Action item: Copy exactly, please, each line of the data below until the line that contains "The structure derives" has been copied, beginning at the top.

Material shown:
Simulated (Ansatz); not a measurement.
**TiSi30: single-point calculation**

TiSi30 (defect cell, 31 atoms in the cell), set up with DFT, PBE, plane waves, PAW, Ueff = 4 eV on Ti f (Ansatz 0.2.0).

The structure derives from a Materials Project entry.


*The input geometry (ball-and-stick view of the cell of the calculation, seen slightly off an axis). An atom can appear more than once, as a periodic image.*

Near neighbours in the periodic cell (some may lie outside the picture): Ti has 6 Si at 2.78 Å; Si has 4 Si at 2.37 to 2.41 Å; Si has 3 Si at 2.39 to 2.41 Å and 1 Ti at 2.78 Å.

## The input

Worked solution:
Simulated (Ansatz); not a measurement.
**TiSi30: single-point calculation**

TiSi30 (defect cell, 31 atoms in the cell), set up with DFT, PBE, plane waves, PAW, Ueff = 4 eV on Ti f (Ansatz 0.2.0).

The structure derives from a Materials Project entry.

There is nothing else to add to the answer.